MATERIAL PROVIDED:
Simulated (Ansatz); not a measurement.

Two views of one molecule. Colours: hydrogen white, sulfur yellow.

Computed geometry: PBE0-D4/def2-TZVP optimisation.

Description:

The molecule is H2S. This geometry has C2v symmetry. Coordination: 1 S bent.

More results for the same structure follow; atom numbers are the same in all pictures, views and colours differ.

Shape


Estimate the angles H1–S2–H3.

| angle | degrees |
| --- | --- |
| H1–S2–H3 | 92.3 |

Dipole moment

WORK INSTRUCTION:
All of the material should be set down exactly as it reads.

REPLY:
Simulated (Ansatz); not a measurement.

Two views of one molecule. Colours: hydrogen white, sulfur yellow.

Computed geometry: PBE0-D4/def2-TZVP optimisation.

Description:

The molecule is H2S. This geometry has C2v symmetry. Coordination: 1 S bent.

More results for the same structure follow; atom numbers are the same in all pictures, views and colours differ.

Shape


Estimate the angles H1–S2–H3.

| angle | degrees |
| --- | --- |
| H1–S2–H3 | 92.3 |

Dipole moment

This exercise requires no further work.